▸ **Recorded information**:
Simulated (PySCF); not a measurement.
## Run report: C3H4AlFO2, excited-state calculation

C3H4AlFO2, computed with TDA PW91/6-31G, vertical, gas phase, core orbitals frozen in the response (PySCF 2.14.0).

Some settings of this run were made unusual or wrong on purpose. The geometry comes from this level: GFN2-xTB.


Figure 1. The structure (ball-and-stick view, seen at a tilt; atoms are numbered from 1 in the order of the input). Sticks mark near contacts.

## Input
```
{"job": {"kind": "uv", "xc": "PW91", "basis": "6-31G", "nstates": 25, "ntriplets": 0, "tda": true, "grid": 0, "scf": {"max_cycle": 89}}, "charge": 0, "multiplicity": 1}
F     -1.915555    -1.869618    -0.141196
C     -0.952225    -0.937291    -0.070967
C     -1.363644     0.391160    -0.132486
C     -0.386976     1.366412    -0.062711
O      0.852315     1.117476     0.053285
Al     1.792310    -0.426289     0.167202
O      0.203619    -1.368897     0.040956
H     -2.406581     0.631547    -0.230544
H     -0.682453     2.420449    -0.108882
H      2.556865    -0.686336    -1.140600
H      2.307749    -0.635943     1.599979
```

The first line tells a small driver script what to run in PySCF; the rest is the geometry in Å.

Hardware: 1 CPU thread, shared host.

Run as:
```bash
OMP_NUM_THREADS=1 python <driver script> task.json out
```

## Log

▸ **Exercise**:
Give back each record above exactly as written.

▸ **Worked solution**:
Simulated (PySCF); not a measurement.
## Run report: C3H4AlFO2, excited-state calculation

C3H4AlFO2, computed with TDA PW91/6-31G, vertical, gas phase, core orbitals frozen in the response (PySCF 2.14.0).

Some settings of this run were made unusual or wrong on purpose. The geometry comes from this level: GFN2-xTB.


Figure 1. The structure (ball-and-stick view, seen at a tilt; atoms are numbered from 1 in the order of the input). Sticks mark near contacts.

## Input
```
{"job": {"kind": "uv", "xc": "PW91", "basis": "6-31G", "nstates": 25, "ntriplets": 0, "tda": true, "grid": 0, "scf": {"max_cycle": 89}}, "charge": 0, "multiplicity": 1}
F     -1.915555    -1.869618    -0.141196
C     -0.952225    -0.937291    -0.070967
C     -1.363644     0.391160    -0.132486
C     -0.386976     1.366412    -0.062711
O      0.852315     1.117476     0.053285
Al     1.792310    -0.426289     0.167202
O      0.203619    -1.368897     0.040956
H     -2.406581     0.631547    -0.230544
H     -0.682453     2.420449    -0.108882
H      2.556865    -0.686336    -1.140600
H      2.307749    -0.635943     1.599979
```

The first line tells a small driver script what to run in PySCF; the rest is the geometry in Å.

Hardware: 1 CPU thread, shared host.

Run as:
```bash
OMP_NUM_THREADS=1 python <driver script> task.json out
```

## Log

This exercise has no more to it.